WORK ORDER: Go to the line holding "The sticks are" in the entries below and write out exactly every line down to and including the line holding "57.8, 155.7 ppm.".

SOURCE MATERIAL:
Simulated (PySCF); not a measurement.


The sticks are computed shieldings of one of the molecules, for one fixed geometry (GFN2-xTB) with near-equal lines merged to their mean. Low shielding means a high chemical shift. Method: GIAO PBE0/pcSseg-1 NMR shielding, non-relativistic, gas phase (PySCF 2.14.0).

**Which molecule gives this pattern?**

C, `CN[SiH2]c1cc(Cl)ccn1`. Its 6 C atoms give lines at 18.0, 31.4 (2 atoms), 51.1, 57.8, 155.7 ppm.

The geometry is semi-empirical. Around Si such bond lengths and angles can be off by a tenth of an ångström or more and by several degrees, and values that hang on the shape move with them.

TASK RESULT:
The sticks are computed shieldings of one of the molecules, for one fixed geometry (GFN2-xTB) with near-equal lines merged to their mean. Low shielding means a high chemical shift. Method: GIAO PBE0/pcSseg-1 NMR shielding, non-relativistic, gas phase (PySCF 2.14.0).

**Which molecule gives this pattern?**

C, `CN[SiH2]c1cc(Cl)ccn1`. Its 6 C atoms give lines at 18.0, 31.4 (2 atoms), 51.1, 57.8, 155.7 ppm.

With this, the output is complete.